──────── RAW DATA

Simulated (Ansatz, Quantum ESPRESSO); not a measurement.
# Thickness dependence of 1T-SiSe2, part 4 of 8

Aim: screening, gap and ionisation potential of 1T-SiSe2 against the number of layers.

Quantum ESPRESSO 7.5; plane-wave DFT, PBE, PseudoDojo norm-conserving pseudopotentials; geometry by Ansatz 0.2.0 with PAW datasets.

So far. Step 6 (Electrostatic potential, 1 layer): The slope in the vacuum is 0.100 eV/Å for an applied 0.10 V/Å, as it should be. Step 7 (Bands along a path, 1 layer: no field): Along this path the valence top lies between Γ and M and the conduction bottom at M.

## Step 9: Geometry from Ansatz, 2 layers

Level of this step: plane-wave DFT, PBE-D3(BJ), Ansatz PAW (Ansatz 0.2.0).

────────────────

## [WORK INSTRUCTION]
Give back the material above in full, exactly as it reads.

## [RESPONSE]
Simulated (Ansatz, Quantum ESPRESSO); not a measurement.
# Thickness dependence of 1T-SiSe2, part 4 of 8

Aim: screening, gap and ionisation potential of 1T-SiSe2 against the number of layers.

Quantum ESPRESSO 7.5; plane-wave DFT, PBE, PseudoDojo norm-conserving pseudopotentials; geometry by Ansatz 0.2.0 with PAW datasets.

So far. Step 6 (Electrostatic potential, 1 layer): The slope in the vacuum is 0.100 eV/Å for an applied 0.10 V/Å, as it should be. Step 7 (Bands along a path, 1 layer: no field): Along this path the valence top lies between Γ and M and the conduction bottom at M.

## Step 9: Geometry from Ansatz, 2 layers

Level of this step: plane-wave DFT, PBE-D3(BJ), Ansatz PAW (Ansatz 0.2.0).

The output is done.